┌─ Records supplied

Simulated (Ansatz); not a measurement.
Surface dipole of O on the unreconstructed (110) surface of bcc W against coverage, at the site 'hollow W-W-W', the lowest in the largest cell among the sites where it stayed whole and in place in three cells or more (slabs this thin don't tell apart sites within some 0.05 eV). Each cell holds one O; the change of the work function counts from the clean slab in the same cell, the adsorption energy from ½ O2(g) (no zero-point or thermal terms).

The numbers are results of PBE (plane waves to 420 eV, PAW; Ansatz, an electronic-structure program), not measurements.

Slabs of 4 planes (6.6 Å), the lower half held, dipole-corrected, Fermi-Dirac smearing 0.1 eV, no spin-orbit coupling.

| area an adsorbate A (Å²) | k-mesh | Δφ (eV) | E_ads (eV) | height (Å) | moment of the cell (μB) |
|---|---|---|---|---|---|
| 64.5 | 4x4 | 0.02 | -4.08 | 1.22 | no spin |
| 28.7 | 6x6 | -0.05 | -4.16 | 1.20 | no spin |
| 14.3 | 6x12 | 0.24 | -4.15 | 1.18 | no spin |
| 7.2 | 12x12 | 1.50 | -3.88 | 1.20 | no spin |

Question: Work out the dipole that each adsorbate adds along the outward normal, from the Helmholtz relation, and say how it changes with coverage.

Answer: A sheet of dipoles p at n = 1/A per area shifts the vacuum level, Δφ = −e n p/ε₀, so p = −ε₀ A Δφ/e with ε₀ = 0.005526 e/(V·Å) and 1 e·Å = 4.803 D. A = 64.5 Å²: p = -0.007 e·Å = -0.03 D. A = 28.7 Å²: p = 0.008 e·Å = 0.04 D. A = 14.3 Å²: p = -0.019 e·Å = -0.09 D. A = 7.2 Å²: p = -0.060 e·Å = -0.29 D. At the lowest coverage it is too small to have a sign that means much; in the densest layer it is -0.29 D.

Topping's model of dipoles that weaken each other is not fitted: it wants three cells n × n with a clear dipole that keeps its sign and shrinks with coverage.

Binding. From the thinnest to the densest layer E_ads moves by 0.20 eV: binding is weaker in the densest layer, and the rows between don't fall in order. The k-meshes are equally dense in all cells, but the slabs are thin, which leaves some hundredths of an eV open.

└─

Where the line holding "1.18 | no spin |" appears in the listing above, start reproducing exactly, and end with the line holding "Topping's model of".

| 14.3 | 6x12 | 0.24 | -4.15 | 1.18 | no spin |
| 7.2 | 12x12 | 1.50 | -3.88 | 1.20 | no spin |

Question: Work out the dipole that each adsorbate adds along the outward normal, from the Helmholtz relation, and say how it changes with coverage.

Answer: A sheet of dipoles p at n = 1/A per area shifts the vacuum level, Δφ = −e n p/ε₀, so p = −ε₀ A Δφ/e with ε₀ = 0.005526 e/(V·Å) and 1 e·Å = 4.803 D. A = 64.5 Å²: p = -0.007 e·Å = -0.03 D. A = 28.7 Å²: p = 0.008 e·Å = 0.04 D. A = 14.3 Å²: p = -0.019 e·Å = -0.09 D. A = 7.2 Å²: p = -0.060 e·Å = -0.29 D. At the lowest coverage it is too small to have a sign that means much; in the densest layer it is -0.29 D.

Topping's model of dipoles that weaken each other is not fitted: it wants three cells n × n with a clear dipole that keeps its sign and shrinks with coverage.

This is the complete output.